BEGIN Material provided

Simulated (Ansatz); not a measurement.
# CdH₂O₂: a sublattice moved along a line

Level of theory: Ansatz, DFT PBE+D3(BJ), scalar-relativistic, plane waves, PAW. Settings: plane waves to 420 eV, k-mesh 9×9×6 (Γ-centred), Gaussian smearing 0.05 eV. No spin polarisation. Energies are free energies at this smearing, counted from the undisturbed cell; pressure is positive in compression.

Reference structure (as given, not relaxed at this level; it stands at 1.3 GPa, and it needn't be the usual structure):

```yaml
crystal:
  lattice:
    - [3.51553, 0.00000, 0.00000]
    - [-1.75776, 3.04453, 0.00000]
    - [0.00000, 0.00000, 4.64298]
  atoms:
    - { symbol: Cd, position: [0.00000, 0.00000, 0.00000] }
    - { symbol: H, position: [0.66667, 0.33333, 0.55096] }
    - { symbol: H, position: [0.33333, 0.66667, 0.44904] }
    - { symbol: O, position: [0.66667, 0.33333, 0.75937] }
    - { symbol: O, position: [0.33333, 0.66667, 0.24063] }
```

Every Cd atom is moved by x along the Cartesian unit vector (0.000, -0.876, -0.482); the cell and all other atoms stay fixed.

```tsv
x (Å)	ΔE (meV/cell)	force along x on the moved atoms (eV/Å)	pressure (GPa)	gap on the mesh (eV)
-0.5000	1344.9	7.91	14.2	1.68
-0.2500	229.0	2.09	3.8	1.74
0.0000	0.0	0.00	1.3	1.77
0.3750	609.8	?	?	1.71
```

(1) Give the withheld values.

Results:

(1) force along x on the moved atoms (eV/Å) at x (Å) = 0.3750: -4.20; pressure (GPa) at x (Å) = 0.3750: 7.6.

END Material provided

### Requirement
Your task is to restate, word for word, the lines from the beginning of the records to the line with "# CdH₂O₂: a sublattice moved along a line", inclusive.

### Your solution
Simulated (Ansatz); not a measurement.
# CdH₂O₂: a sublattice moved along a line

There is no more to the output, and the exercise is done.